(GIVEN INFORMATION)
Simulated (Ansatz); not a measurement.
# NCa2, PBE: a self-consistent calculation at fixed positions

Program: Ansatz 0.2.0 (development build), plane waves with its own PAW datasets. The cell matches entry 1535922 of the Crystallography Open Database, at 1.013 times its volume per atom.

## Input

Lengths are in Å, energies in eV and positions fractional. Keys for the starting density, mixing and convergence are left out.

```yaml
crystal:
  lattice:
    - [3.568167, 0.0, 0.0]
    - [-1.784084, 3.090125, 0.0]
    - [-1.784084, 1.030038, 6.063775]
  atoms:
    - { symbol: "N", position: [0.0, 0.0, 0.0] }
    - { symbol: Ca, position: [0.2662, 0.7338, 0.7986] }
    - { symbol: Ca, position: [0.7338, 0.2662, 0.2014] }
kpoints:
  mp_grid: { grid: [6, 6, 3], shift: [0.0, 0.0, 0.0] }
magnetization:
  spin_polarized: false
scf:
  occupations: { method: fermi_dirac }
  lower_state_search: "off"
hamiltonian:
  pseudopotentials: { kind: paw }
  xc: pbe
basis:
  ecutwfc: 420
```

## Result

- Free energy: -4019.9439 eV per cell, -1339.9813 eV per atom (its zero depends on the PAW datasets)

(WORK ORDER)
Return all of the data above, keeping every line exactly as it appears.

(ANSWER SECTION)
Simulated (Ansatz); not a measurement.
# NCa2, PBE: a self-consistent calculation at fixed positions

Program: Ansatz 0.2.0 (development build), plane waves with its own PAW datasets. The cell matches entry 1535922 of the Crystallography Open Database, at 1.013 times its volume per atom.

## Input

Lengths are in Å, energies in eV and positions fractional. Keys for the starting density, mixing and convergence are left out.

```yaml
crystal:
  lattice:
    - [3.568167, 0.0, 0.0]
    - [-1.784084, 3.090125, 0.0]
    - [-1.784084, 1.030038, 6.063775]
  atoms:
    - { symbol: "N", position: [0.0, 0.0, 0.0] }
    - { symbol: Ca, position: [0.2662, 0.7338, 0.7986] }
    - { symbol: Ca, position: [0.7338, 0.2662, 0.2014] }
kpoints:
  mp_grid: { grid: [6, 6, 3], shift: [0.0, 0.0, 0.0] }
magnetization:
  spin_polarized: false
scf:
  occupations: { method: fermi_dirac }
  lower_state_search: "off"
hamiltonian:
  pseudopotentials: { kind: paw }
  xc: pbe
basis:
  ecutwfc: 420
```

## Result

- Free energy: -4019.9439 eV per cell, -1339.9813 eV per atom (its zero depends on the PAW datasets)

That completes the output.